* [Assignment] Please repeat the lines below exactly. Begin with the line containing "Task: What did" and go on through the line containing "Result: Pressure (GPa): -26.3;".

* [Study material]
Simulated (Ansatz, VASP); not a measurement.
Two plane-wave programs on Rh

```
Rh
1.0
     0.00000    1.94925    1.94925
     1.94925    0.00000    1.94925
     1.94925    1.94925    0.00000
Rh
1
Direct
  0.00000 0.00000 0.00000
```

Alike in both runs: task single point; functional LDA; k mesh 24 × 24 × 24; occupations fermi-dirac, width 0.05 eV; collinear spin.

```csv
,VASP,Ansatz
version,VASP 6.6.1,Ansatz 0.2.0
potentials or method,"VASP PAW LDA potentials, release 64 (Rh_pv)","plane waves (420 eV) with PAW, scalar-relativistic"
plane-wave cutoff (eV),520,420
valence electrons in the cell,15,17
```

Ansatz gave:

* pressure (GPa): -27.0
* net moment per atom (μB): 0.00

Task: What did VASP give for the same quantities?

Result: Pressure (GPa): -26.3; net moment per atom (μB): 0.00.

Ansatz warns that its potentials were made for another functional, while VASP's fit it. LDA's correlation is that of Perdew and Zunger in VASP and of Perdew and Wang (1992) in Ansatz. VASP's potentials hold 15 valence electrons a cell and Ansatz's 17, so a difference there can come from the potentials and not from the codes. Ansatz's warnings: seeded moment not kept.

* [Answer space]
Task: What did VASP give for the same quantities?

Result: Pressure (GPa): -26.3; net moment per atom (μB): 0.00.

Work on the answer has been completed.